Task item: Every word of the data must be reproduced in your reply exactly.

Record excerpts:
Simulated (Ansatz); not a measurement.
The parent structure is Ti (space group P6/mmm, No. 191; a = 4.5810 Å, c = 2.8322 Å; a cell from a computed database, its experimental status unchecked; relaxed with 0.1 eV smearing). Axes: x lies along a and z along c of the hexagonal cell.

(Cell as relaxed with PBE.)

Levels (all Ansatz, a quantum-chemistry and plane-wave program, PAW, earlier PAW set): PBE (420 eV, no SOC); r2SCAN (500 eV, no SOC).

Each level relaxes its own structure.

Written reply:
Simulated (Ansatz); not a measurement.
The parent structure is Ti (space group P6/mmm, No. 191; a = 4.5810 Å, c = 2.8322 Å; a cell from a computed database, its experimental status unchecked; relaxed with 0.1 eV smearing). Axes: x lies along a and z along c of the hexagonal cell.

(Cell as relaxed with PBE.)

Levels (all Ansatz, a quantum-chemistry and plane-wave program, PAW, earlier PAW set): PBE (420 eV, no SOC); r2SCAN (500 eV, no SOC).

Each level relaxes its own structure.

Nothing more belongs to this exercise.